[Given entries]
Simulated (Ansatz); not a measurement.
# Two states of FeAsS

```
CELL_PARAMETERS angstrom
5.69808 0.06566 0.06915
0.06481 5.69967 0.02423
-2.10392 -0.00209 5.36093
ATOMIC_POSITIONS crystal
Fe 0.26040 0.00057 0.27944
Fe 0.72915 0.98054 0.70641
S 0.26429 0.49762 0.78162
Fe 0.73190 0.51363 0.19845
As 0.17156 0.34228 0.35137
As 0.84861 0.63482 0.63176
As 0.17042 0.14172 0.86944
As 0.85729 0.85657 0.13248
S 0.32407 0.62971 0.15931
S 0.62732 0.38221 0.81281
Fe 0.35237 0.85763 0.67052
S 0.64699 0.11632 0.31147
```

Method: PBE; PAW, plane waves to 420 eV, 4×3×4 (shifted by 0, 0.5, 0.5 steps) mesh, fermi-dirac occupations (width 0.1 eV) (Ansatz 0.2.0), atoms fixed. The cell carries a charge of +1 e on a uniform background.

[Work instruction] Could you write out all of the entries precisely as they stand?

[Task answer]
Simulated (Ansatz); not a measurement.
# Two states of FeAsS

```
CELL_PARAMETERS angstrom
5.69808 0.06566 0.06915
0.06481 5.69967 0.02423
-2.10392 -0.00209 5.36093
ATOMIC_POSITIONS crystal
Fe 0.26040 0.00057 0.27944
Fe 0.72915 0.98054 0.70641
S 0.26429 0.49762 0.78162
Fe 0.73190 0.51363 0.19845
As 0.17156 0.34228 0.35137
As 0.84861 0.63482 0.63176
As 0.17042 0.14172 0.86944
As 0.85729 0.85657 0.13248
S 0.32407 0.62971 0.15931
S 0.62732 0.38221 0.81281
Fe 0.35237 0.85763 0.67052
S 0.64699 0.11632 0.31147
```

Method: PBE; PAW, plane waves to 420 eV, 4×3×4 (shifted by 0, 0.5, 0.5 steps) mesh, fermi-dirac occupations (width 0.1 eV) (Ansatz 0.2.0), atoms fixed. The cell carries a charge of +1 e on a uniform background.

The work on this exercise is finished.